Dataset excerpts:
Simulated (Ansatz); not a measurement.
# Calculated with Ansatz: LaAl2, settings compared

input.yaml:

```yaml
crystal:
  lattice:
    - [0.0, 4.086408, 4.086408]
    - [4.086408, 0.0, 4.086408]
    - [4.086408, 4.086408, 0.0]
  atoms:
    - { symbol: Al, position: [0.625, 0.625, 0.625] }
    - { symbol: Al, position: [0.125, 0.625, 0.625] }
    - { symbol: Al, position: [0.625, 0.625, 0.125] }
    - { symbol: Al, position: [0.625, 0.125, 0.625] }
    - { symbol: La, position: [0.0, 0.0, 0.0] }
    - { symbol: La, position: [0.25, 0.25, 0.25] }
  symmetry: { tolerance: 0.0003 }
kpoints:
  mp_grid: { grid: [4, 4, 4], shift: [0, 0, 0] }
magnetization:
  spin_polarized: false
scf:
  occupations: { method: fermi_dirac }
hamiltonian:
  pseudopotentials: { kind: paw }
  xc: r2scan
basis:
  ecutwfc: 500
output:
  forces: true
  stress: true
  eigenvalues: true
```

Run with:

Assigned task: Would you set down every entry again, exactly?

Written response:
Simulated (Ansatz); not a measurement.
# Calculated with Ansatz: LaAl2, settings compared

input.yaml:

```yaml
crystal:
  lattice:
    - [0.0, 4.086408, 4.086408]
    - [4.086408, 0.0, 4.086408]
    - [4.086408, 4.086408, 0.0]
  atoms:
    - { symbol: Al, position: [0.625, 0.625, 0.625] }
    - { symbol: Al, position: [0.125, 0.625, 0.625] }
    - { symbol: Al, position: [0.625, 0.625, 0.125] }
    - { symbol: Al, position: [0.625, 0.125, 0.625] }
    - { symbol: La, position: [0.0, 0.0, 0.0] }
    - { symbol: La, position: [0.25, 0.25, 0.25] }
  symmetry: { tolerance: 0.0003 }
kpoints:
  mp_grid: { grid: [4, 4, 4], shift: [0, 0, 0] }
magnetization:
  spin_polarized: false
scf:
  occupations: { method: fermi_dirac }
hamiltonian:
  pseudopotentials: { kind: paw }
  xc: r2scan
basis:
  ecutwfc: 500
output:
  forces: true
  stress: true
  eigenvalues: true
```

Run with:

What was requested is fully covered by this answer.